PROVIDED INFORMATION:
_ _ _ _

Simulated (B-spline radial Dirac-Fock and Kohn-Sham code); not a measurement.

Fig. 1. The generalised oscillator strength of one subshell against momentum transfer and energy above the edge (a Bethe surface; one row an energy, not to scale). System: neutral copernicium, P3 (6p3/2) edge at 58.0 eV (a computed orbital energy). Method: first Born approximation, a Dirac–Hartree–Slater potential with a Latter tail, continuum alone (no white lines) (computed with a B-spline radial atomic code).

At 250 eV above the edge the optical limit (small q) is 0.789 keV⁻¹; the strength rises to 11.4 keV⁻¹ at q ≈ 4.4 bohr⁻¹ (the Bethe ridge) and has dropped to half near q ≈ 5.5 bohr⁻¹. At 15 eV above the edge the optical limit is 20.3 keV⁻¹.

_ _ _ _

TASK ITEM: Could you reproduce every record exactly as written?

ANSWER SECTION:
Simulated (B-spline radial Dirac-Fock and Kohn-Sham code); not a measurement.

Fig. 1. The generalised oscillator strength of one subshell against momentum transfer and energy above the edge (a Bethe surface; one row an energy, not to scale). System: neutral copernicium, P3 (6p3/2) edge at 58.0 eV (a computed orbital energy). Method: first Born approximation, a Dirac–Hartree–Slater potential with a Latter tail, continuum alone (no white lines) (computed with a B-spline radial atomic code).

At 250 eV above the edge the optical limit (small q) is 0.789 keV⁻¹; the strength rises to 11.4 keV⁻¹ at q ≈ 4.4 bohr⁻¹ (the Bethe ridge) and has dropped to half near q ≈ 5.5 bohr⁻¹. At 15 eV above the edge the optical limit is 20.3 keV⁻¹.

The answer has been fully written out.